Lines to restate from the data below: from the one containing "Where are the electrons localised?" to the one containing "Values along the", both included. Give them again exactly, and only them.

Listed entries section start

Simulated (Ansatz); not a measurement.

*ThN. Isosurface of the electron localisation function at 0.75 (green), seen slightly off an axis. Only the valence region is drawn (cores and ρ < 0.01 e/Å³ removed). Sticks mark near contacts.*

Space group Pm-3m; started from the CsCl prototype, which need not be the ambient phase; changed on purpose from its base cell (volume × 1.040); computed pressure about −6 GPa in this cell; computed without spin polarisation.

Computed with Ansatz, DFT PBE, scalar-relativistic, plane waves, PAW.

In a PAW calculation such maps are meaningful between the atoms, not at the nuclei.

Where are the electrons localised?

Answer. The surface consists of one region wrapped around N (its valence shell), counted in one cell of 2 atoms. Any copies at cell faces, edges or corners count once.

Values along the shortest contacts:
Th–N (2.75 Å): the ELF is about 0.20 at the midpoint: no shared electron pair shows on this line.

Listed entries section end

_Reply_
Where are the electrons localised?

Answer. The surface consists of one region wrapped around N (its valence shell), counted in one cell of 2 atoms. Any copies at cell faces, edges or corners count once.

Values along the shortest contacts:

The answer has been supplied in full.